• **Information supplied**
Start of Block

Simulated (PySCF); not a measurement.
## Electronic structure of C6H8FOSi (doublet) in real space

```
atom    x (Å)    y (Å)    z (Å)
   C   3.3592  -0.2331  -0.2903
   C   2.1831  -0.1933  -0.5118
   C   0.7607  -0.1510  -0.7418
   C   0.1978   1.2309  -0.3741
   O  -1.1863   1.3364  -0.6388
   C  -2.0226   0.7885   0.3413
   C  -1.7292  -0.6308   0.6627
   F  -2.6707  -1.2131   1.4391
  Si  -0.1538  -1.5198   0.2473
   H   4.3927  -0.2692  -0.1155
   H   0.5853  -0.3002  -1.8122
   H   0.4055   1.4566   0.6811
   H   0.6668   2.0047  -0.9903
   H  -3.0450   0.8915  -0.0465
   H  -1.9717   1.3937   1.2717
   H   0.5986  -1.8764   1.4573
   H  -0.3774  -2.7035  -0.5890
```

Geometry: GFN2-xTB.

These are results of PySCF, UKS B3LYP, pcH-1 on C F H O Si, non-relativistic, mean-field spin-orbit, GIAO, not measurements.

End of Block

• **Assigned task**
All entries above are to be reproduced exactly.

• **Result**
Simulated (PySCF); not a measurement.
## Electronic structure of C6H8FOSi (doublet) in real space

```
atom    x (Å)    y (Å)    z (Å)
   C   3.3592  -0.2331  -0.2903
   C   2.1831  -0.1933  -0.5118
   C   0.7607  -0.1510  -0.7418
   C   0.1978   1.2309  -0.3741
   O  -1.1863   1.3364  -0.6388
   C  -2.0226   0.7885   0.3413
   C  -1.7292  -0.6308   0.6627
   F  -2.6707  -1.2131   1.4391
  Si  -0.1538  -1.5198   0.2473
   H   4.3927  -0.2692  -0.1155
   H   0.5853  -0.3002  -1.8122
   H   0.4055   1.4566   0.6811
   H   0.6668   2.0047  -0.9903
   H  -3.0450   0.8915  -0.0465
   H  -1.9717   1.3937   1.2717
   H   0.5986  -1.8764   1.4573
   H  -0.3774  -2.7035  -0.5890
```

Geometry: GFN2-xTB.

These are results of PySCF, UKS B3LYP, pcH-1 on C F H O Si, non-relativistic, mean-field spin-orbit, GIAO, not measurements.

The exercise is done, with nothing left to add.